REQUIREMENT: Please keep to the lines below from the one with "Level of this" through the one with "Levels along a", and restate them word for word, ends included.

INFORMATION:
▬▬▬▬▬▬▬▬▬▬
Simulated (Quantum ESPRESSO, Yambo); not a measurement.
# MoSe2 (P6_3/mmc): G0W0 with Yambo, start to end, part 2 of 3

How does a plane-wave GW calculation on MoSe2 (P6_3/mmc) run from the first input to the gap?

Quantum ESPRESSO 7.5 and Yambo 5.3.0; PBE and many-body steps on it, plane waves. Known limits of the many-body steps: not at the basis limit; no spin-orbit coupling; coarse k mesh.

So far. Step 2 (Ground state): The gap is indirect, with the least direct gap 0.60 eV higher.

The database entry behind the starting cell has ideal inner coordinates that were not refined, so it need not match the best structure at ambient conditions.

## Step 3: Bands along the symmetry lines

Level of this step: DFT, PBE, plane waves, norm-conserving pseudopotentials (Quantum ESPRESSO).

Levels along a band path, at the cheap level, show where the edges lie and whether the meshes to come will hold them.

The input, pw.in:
▬▬▬▬▬▬▬▬▬▬

RESPONSE:
Level of this step: DFT, PBE, plane waves, norm-conserving pseudopotentials (Quantum ESPRESSO).

Levels along a band path, at the cheap level, show where the edges lie and whether the meshes to come will hold them.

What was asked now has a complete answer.